> **Work request**: In your answer, print each of the records below exactly.

● ● ● ●
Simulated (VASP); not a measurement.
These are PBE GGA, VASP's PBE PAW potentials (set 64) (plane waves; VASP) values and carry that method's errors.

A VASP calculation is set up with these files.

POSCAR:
● ● ● ●

> **Expected answer**:
Simulated (VASP); not a measurement.
These are PBE GGA, VASP's PBE PAW potentials (set 64) (plane waves; VASP) values and carry that method's errors.

A VASP calculation is set up with these files.

POSCAR:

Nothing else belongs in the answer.